▶ [Exercise]
Quote the records below word for word, please, from the very first line through the one that contains "Q: How does", and nothing beyond it.

▶ [Input data]
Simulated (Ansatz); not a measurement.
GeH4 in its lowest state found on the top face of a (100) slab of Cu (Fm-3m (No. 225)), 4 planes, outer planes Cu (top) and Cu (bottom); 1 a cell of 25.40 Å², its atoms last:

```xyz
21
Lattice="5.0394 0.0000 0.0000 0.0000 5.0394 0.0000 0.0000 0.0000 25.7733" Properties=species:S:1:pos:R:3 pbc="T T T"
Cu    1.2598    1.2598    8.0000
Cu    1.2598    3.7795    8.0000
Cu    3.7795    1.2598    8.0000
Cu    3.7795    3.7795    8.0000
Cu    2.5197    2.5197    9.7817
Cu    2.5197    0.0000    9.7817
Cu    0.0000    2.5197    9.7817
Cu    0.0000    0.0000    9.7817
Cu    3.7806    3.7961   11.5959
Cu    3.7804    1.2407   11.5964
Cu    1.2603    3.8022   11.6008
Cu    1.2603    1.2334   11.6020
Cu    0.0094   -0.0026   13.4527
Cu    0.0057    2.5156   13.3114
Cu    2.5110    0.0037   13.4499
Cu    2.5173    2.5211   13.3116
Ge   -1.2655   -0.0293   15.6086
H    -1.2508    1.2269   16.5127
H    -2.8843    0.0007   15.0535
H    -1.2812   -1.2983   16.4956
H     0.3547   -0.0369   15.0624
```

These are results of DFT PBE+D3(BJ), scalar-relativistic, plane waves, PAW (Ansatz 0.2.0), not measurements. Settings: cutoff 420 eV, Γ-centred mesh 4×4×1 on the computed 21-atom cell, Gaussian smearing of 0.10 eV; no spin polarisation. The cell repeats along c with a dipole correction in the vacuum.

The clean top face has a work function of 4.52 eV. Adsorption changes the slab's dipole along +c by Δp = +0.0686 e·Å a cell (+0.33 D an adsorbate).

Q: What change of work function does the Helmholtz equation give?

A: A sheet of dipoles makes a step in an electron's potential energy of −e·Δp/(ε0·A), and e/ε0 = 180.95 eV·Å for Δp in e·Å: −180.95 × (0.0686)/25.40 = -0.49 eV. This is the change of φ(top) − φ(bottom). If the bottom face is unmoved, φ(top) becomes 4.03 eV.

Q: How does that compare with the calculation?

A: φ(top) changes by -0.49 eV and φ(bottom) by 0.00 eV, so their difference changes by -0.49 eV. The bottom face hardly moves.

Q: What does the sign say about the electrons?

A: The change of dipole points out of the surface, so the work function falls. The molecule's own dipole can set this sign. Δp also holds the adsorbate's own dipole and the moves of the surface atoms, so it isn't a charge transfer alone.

▶ [Expected answer]
Simulated (Ansatz); not a measurement.
GeH4 in its lowest state found on the top face of a (100) slab of Cu (Fm-3m (No. 225)), 4 planes, outer planes Cu (top) and Cu (bottom); 1 a cell of 25.40 Å², its atoms last:

```xyz
21
Lattice="5.0394 0.0000 0.0000 0.0000 5.0394 0.0000 0.0000 0.0000 25.7733" Properties=species:S:1:pos:R:3 pbc="T T T"
Cu    1.2598    1.2598    8.0000
Cu    1.2598    3.7795    8.0000
Cu    3.7795    1.2598    8.0000
Cu    3.7795    3.7795    8.0000
Cu    2.5197    2.5197    9.7817
Cu    2.5197    0.0000    9.7817
Cu    0.0000    2.5197    9.7817
Cu    0.0000    0.0000    9.7817
Cu    3.7806    3.7961   11.5959
Cu    3.7804    1.2407   11.5964
Cu    1.2603    3.8022   11.6008
Cu    1.2603    1.2334   11.6020
Cu    0.0094   -0.0026   13.4527
Cu    0.0057    2.5156   13.3114
Cu    2.5110    0.0037   13.4499
Cu    2.5173    2.5211   13.3116
Ge   -1.2655   -0.0293   15.6086
H    -1.2508    1.2269   16.5127
H    -2.8843    0.0007   15.0535
H    -1.2812   -1.2983   16.4956
H     0.3547   -0.0369   15.0624
```

These are results of DFT PBE+D3(BJ), scalar-relativistic, plane waves, PAW (Ansatz 0.2.0), not measurements. Settings: cutoff 420 eV, Γ-centred mesh 4×4×1 on the computed 21-atom cell, Gaussian smearing of 0.10 eV; no spin polarisation. The cell repeats along c with a dipole correction in the vacuum.

The clean top face has a work function of 4.52 eV. Adsorption changes the slab's dipole along +c by Δp = +0.0686 e·Å a cell (+0.33 D an adsorbate).

Q: What change of work function does the Helmholtz equation give?

A: A sheet of dipoles makes a step in an electron's potential energy of −e·Δp/(ε0·A), and e/ε0 = 180.95 eV·Å for Δp in e·Å: −180.95 × (0.0686)/25.40 = -0.49 eV. This is the change of φ(top) − φ(bottom). If the bottom face is unmoved, φ(top) becomes 4.03 eV.

Q: How does that compare with the calculation?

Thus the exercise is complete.